WORK ITEM:
Below this line is a set of entries; quote exactly the lines from the line that contains "cost (core-min) |" to the line that contains "5.74 | -1.2 | 0.5 |", both lines included.

+++ PROVIDED MATERIAL +++

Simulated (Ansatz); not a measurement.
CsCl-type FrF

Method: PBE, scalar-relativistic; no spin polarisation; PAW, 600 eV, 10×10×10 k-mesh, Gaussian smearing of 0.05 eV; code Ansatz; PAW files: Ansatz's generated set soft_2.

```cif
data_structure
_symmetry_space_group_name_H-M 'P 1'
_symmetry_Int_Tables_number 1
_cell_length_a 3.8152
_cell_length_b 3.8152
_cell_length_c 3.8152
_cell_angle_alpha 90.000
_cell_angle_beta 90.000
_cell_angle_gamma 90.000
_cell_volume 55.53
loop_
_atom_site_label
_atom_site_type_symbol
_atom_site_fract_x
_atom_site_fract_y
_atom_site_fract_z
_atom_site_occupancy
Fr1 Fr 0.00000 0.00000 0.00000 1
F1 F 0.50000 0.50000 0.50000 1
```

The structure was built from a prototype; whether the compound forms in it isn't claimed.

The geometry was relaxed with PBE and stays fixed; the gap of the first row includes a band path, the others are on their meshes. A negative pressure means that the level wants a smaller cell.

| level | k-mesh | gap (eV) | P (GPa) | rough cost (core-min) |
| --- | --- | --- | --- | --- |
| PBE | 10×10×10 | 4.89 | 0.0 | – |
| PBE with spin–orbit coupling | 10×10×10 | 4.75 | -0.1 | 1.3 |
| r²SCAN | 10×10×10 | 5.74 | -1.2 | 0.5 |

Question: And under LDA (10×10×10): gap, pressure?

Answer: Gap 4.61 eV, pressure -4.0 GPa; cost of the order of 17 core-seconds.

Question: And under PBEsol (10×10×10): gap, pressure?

+++

TASK RESULT:
| level | k-mesh | gap (eV) | P (GPa) | rough cost (core-min) |
| --- | --- | --- | --- | --- |
| PBE | 10×10×10 | 4.89 | 0.0 | – |
| PBE with spin–orbit coupling | 10×10×10 | 4.75 | -0.1 | 1.3 |
| r²SCAN | 10×10×10 | 5.74 | -1.2 | 0.5 |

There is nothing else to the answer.